(Listed records)
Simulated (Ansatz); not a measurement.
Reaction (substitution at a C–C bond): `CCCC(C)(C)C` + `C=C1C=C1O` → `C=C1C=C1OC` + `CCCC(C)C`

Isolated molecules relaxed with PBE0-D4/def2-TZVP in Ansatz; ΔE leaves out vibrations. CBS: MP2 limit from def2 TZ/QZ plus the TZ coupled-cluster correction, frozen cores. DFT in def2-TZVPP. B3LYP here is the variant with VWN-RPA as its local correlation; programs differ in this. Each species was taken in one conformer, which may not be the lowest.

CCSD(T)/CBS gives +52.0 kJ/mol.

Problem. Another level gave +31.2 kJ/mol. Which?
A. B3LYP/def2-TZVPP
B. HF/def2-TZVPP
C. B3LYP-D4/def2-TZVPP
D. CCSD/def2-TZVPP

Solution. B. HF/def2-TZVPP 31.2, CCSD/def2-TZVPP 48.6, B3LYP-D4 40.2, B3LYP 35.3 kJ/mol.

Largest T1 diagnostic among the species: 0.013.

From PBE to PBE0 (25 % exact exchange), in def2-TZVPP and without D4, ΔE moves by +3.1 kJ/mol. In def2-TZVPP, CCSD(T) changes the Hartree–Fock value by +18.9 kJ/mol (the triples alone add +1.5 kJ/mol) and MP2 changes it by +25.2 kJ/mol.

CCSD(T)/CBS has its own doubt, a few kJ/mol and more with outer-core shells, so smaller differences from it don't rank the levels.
(End Listed records)

#### Assignment
Proceeding from the line containing "Problem. Another level" through the line containing "From PBE to", transcribe the lines above exactly, both end lines included.

#### Worked solution
Problem. Another level gave +31.2 kJ/mol. Which?
A. B3LYP/def2-TZVPP
B. HF/def2-TZVPP
C. B3LYP-D4/def2-TZVPP
D. CCSD/def2-TZVPP

Solution. B. HF/def2-TZVPP 31.2, CCSD/def2-TZVPP 48.6, B3LYP-D4 40.2, B3LYP 35.3 kJ/mol.

Largest T1 diagnostic among the species: 0.013.

From PBE to PBE0 (25 % exact exchange), in def2-TZVPP and without D4, ΔE moves by +3.1 kJ/mol. In def2-TZVPP, CCSD(T) changes the Hartree–Fock value by +18.9 kJ/mol (the triples alone add +1.5 kJ/mol) and MP2 changes it by +25.2 kJ/mol.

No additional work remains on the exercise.